**Brief**
Print the data below exactly as it appears.

**Data**
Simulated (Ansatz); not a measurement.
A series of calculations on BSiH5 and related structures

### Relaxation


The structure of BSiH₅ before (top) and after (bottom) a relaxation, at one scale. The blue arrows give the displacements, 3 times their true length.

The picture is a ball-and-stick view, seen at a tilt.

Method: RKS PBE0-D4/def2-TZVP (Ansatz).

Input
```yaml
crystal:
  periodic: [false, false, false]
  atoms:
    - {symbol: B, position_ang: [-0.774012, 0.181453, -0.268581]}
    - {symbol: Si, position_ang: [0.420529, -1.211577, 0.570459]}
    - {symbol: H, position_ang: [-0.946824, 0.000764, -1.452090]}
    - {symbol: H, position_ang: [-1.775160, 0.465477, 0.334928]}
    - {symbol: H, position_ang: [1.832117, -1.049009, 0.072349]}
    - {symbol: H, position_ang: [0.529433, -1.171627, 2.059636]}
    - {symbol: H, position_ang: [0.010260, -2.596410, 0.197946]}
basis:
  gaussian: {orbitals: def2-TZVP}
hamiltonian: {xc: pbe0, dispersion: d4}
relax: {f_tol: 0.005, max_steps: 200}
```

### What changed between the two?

**Worked solution**
Simulated (Ansatz); not a measurement.
A series of calculations on BSiH5 and related structures

### Relaxation


The structure of BSiH₅ before (top) and after (bottom) a relaxation, at one scale. The blue arrows give the displacements, 3 times their true length.

The picture is a ball-and-stick view, seen at a tilt.

Method: RKS PBE0-D4/def2-TZVP (Ansatz).

Input
```yaml
crystal:
  periodic: [false, false, false]
  atoms:
    - {symbol: B, position_ang: [-0.774012, 0.181453, -0.268581]}
    - {symbol: Si, position_ang: [0.420529, -1.211577, 0.570459]}
    - {symbol: H, position_ang: [-0.946824, 0.000764, -1.452090]}
    - {symbol: H, position_ang: [-1.775160, 0.465477, 0.334928]}
    - {symbol: H, position_ang: [1.832117, -1.049009, 0.072349]}
    - {symbol: H, position_ang: [0.529433, -1.171627, 2.059636]}
    - {symbol: H, position_ang: [0.010260, -2.596410, 0.197946]}
basis:
  gaussian: {orbitals: def2-TZVP}
hamiltonian: {xc: pbe0, dispersion: d4}
relax: {f_tol: 0.005, max_steps: 200}
```

### What changed between the two?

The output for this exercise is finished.